Data provided:
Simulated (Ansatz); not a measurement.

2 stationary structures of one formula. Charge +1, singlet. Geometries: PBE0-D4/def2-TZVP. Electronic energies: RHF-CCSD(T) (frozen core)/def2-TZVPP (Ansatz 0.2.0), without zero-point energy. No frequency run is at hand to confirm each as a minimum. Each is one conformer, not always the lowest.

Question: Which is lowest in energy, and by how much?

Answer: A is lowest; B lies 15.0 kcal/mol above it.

Work task:
Would you output the full listing exactly as given?

Task solution:
Simulated (Ansatz); not a measurement.

2 stationary structures of one formula. Charge +1, singlet. Geometries: PBE0-D4/def2-TZVP. Electronic energies: RHF-CCSD(T) (frozen core)/def2-TZVPP (Ansatz 0.2.0), without zero-point energy. No frequency run is at hand to confirm each as a minimum. Each is one conformer, not always the lowest.

Question: Which is lowest in energy, and by how much?

Answer: A is lowest; B lies 15.0 kcal/mol above it.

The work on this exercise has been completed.